Work request » Stop after the line that contains "Ansatz 0.2.0 |"; until then, restate each line of the entries word for word from the very first.

⟨

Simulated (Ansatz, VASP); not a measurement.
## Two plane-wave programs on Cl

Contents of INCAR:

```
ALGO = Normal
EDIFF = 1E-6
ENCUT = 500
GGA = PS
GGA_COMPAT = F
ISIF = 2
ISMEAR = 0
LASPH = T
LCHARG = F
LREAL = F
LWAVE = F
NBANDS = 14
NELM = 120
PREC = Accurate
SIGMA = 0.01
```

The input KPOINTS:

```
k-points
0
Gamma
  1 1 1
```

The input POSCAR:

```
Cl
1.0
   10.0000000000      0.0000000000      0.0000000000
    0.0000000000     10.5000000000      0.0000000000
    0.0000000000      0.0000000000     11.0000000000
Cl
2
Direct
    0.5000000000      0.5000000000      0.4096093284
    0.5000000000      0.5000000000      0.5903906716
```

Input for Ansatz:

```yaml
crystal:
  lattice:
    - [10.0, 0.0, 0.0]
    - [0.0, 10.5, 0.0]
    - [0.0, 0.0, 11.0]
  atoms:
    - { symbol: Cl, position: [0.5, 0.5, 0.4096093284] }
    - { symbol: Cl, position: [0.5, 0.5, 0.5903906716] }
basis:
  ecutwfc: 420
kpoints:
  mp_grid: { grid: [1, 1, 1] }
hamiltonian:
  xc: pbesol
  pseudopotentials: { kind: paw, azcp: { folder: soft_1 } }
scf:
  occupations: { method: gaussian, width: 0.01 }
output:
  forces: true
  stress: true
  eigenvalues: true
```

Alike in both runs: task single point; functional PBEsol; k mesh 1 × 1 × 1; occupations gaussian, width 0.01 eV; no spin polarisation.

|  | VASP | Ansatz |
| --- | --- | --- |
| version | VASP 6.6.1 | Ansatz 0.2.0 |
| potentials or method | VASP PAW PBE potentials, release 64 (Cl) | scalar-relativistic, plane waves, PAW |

⟩

Answer section »
Simulated (Ansatz, VASP); not a measurement.
## Two plane-wave programs on Cl

Contents of INCAR:

```
ALGO = Normal
EDIFF = 1E-6
ENCUT = 500
GGA = PS
GGA_COMPAT = F
ISIF = 2
ISMEAR = 0
LASPH = T
LCHARG = F
LREAL = F
LWAVE = F
NBANDS = 14
NELM = 120
PREC = Accurate
SIGMA = 0.01
```

The input KPOINTS:

```
k-points
0
Gamma
  1 1 1
```

The input POSCAR:

```
Cl
1.0
   10.0000000000      0.0000000000      0.0000000000
    0.0000000000     10.5000000000      0.0000000000
    0.0000000000      0.0000000000     11.0000000000
Cl
2
Direct
    0.5000000000      0.5000000000      0.4096093284
    0.5000000000      0.5000000000      0.5903906716
```

Input for Ansatz:

```yaml
crystal:
  lattice:
    - [10.0, 0.0, 0.0]
    - [0.0, 10.5, 0.0]
    - [0.0, 0.0, 11.0]
  atoms:
    - { symbol: Cl, position: [0.5, 0.5, 0.4096093284] }
    - { symbol: Cl, position: [0.5, 0.5, 0.5903906716] }
basis:
  ecutwfc: 420
kpoints:
  mp_grid: { grid: [1, 1, 1] }
hamiltonian:
  xc: pbesol
  pseudopotentials: { kind: paw, azcp: { folder: soft_1 } }
scf:
  occupations: { method: gaussian, width: 0.01 }
output:
  forces: true
  stress: true
  eigenvalues: true
```

Alike in both runs: task single point; functional PBEsol; k mesh 1 × 1 × 1; occupations gaussian, width 0.01 eV; no spin polarisation.

|  | VASP | Ansatz |
| --- | --- | --- |
| version | VASP 6.6.1 | Ansatz 0.2.0 |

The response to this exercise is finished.